-----

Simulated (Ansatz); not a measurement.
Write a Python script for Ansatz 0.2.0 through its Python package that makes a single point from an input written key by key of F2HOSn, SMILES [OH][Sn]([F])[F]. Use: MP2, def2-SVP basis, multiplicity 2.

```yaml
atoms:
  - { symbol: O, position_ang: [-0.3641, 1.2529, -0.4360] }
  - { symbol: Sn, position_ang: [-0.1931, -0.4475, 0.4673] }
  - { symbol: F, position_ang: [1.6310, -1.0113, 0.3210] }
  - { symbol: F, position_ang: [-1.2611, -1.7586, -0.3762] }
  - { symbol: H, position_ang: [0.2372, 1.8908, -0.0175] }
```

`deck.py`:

-----

Copy each line of the data above exactly as it appears.

Simulated (Ansatz); not a measurement.
Write a Python script for Ansatz 0.2.0 through its Python package that makes a single point from an input written key by key of F2HOSn, SMILES [OH][Sn]([F])[F]. Use: MP2, def2-SVP basis, multiplicity 2.

```yaml
atoms:
  - { symbol: O, position_ang: [-0.3641, 1.2529, -0.4360] }
  - { symbol: Sn, position_ang: [-0.1931, -0.4475, 0.4673] }
  - { symbol: F, position_ang: [1.6310, -1.0113, 0.3210] }
  - { symbol: F, position_ang: [-1.2611, -1.7586, -0.3762] }
  - { symbol: H, position_ang: [0.2372, 1.8908, -0.0175] }
```

`deck.py`:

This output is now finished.